Brief – The entries below contain a line with "## Step 1: Starting point" and a line with "Each atom starts". Retype exactly everything from the first down to the second, both included, and nothing else.

************

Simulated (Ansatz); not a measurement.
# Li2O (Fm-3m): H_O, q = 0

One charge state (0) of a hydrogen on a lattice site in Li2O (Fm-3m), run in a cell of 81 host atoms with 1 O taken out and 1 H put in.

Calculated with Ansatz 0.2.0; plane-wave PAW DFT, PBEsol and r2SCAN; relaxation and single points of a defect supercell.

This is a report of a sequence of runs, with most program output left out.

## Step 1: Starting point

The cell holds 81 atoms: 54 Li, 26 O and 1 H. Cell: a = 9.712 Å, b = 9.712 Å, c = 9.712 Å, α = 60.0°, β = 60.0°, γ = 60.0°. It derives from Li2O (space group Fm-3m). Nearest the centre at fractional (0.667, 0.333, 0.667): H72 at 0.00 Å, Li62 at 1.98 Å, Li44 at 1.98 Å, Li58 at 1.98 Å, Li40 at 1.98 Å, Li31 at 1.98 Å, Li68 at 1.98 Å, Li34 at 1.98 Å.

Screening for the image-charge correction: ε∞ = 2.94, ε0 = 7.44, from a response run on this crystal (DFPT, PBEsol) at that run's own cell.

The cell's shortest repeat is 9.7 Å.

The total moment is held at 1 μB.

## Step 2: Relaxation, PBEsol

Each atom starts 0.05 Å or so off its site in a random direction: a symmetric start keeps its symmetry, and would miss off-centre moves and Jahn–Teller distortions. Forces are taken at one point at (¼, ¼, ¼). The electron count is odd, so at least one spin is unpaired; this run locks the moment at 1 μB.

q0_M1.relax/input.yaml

************

Task solution –
## Step 1: Starting point

The cell holds 81 atoms: 54 Li, 26 O and 1 H. Cell: a = 9.712 Å, b = 9.712 Å, c = 9.712 Å, α = 60.0°, β = 60.0°, γ = 60.0°. It derives from Li2O (space group Fm-3m). Nearest the centre at fractional (0.667, 0.333, 0.667): H72 at 0.00 Å, Li62 at 1.98 Å, Li44 at 1.98 Å, Li58 at 1.98 Å, Li40 at 1.98 Å, Li31 at 1.98 Å, Li68 at 1.98 Å, Li34 at 1.98 Å.

Screening for the image-charge correction: ε∞ = 2.94, ε0 = 7.44, from a response run on this crystal (DFPT, PBEsol) at that run's own cell.

The cell's shortest repeat is 9.7 Å.

The total moment is held at 1 μB.

## Step 2: Relaxation, PBEsol

Each atom starts 0.05 Å or so off its site in a random direction: a symmetric start keeps its symmetry, and would miss off-centre moves and Jahn–Teller distortions. Forces are taken at one point at (¼, ¼, ¼). The electron count is odd, so at least one spin is unpaired; this run locks the moment at 1 μB.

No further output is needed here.